ACTION ITEM
All lines from the first one in the listing below to the one holding "Question: Order the", inclusive, are to be copied exactly.

SOURCE MATERIAL
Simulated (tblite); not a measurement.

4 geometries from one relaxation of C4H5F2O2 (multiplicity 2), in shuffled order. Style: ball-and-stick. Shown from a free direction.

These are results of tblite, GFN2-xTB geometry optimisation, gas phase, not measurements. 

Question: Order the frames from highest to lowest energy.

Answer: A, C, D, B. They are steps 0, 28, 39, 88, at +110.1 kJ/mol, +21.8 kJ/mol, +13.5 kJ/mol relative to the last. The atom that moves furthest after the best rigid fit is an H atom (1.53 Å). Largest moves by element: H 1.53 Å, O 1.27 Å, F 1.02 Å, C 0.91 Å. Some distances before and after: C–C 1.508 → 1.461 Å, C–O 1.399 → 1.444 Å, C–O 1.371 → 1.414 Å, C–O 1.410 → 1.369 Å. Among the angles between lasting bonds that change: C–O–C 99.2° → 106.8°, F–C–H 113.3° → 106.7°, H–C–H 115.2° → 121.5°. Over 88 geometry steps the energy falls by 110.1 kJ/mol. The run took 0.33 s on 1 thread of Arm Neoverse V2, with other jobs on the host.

WRITTEN SOLUTION
Simulated (tblite); not a measurement.

4 geometries from one relaxation of C4H5F2O2 (multiplicity 2), in shuffled order. Style: ball-and-stick. Shown from a free direction.

These are results of tblite, GFN2-xTB geometry optimisation, gas phase, not measurements. 

Question: Order the frames from highest to lowest energy.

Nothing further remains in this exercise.